+---+

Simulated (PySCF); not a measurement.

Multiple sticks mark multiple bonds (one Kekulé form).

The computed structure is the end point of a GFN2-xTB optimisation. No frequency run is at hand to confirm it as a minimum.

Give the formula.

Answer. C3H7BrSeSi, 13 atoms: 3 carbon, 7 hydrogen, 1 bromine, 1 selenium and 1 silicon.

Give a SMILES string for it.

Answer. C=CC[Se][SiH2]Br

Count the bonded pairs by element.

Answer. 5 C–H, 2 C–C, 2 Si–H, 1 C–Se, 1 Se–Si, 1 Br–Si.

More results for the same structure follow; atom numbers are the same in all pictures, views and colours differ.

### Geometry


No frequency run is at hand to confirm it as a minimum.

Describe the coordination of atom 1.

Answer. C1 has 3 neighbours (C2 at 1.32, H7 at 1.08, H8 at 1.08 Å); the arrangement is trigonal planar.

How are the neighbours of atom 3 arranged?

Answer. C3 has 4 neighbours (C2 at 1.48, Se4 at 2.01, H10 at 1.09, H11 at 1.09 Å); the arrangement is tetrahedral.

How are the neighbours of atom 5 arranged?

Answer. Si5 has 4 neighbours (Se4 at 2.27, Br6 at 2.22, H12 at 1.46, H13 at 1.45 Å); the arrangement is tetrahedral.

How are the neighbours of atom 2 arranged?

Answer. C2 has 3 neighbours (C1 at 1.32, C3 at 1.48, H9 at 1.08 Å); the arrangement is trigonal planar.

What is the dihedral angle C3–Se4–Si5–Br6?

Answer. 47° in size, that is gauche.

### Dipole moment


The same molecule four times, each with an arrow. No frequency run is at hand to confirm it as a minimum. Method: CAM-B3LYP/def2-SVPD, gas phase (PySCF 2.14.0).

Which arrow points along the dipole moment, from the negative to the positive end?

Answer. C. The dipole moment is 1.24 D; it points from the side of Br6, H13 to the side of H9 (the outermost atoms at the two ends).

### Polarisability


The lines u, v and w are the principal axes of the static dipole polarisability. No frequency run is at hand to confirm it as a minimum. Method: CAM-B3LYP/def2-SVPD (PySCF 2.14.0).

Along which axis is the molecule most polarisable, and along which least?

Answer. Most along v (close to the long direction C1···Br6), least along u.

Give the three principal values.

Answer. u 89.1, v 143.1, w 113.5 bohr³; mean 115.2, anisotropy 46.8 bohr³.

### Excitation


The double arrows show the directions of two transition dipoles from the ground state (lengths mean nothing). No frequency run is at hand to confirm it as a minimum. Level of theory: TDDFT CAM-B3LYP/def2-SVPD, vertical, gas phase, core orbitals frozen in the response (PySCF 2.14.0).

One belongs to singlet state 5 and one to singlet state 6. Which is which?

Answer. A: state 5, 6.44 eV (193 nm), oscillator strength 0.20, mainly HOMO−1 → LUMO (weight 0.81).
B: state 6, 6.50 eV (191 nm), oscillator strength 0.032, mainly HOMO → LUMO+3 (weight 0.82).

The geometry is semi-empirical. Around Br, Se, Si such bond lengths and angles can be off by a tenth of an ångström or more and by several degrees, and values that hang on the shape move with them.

+---+

WORK ORDER —
Set the entries down again exactly, beginning with their first line and ending with the line that contains "### Geometry"; omit all other lines.

EXERCISE ANSWER —
Simulated (PySCF); not a measurement.

Multiple sticks mark multiple bonds (one Kekulé form).

The computed structure is the end point of a GFN2-xTB optimisation. No frequency run is at hand to confirm it as a minimum.

Give the formula.

Answer. C3H7BrSeSi, 13 atoms: 3 carbon, 7 hydrogen, 1 bromine, 1 selenium and 1 silicon.

Give a SMILES string for it.

Answer. C=CC[Se][SiH2]Br

Count the bonded pairs by element.

Answer. 5 C–H, 2 C–C, 2 Si–H, 1 C–Se, 1 Se–Si, 1 Br–Si.

More results for the same structure follow; atom numbers are the same in all pictures, views and colours differ.

### Geometry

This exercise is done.